Please print the whole of the listing that follows exactly.

[RECORDS SUPPLIED]

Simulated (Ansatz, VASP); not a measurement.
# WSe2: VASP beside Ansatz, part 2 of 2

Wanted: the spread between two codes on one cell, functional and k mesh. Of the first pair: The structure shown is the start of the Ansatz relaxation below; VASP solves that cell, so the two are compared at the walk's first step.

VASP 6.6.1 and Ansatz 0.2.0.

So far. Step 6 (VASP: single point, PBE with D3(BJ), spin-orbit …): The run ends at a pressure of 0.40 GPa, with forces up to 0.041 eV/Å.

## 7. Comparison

[/RECORDS SUPPLIED]

EXERCISE RESULT.
Simulated (Ansatz, VASP); not a measurement.
# WSe2: VASP beside Ansatz, part 2 of 2

Wanted: the spread between two codes on one cell, functional and k mesh. Of the first pair: The structure shown is the start of the Ansatz relaxation below; VASP solves that cell, so the two are compared at the walk's first step.

VASP 6.6.1 and Ansatz 0.2.0.

So far. Step 6 (VASP: single point, PBE with D3(BJ), spin-orbit …): The run ends at a pressure of 0.40 GPa, with forces up to 0.041 eV/Å.

## 7. Comparison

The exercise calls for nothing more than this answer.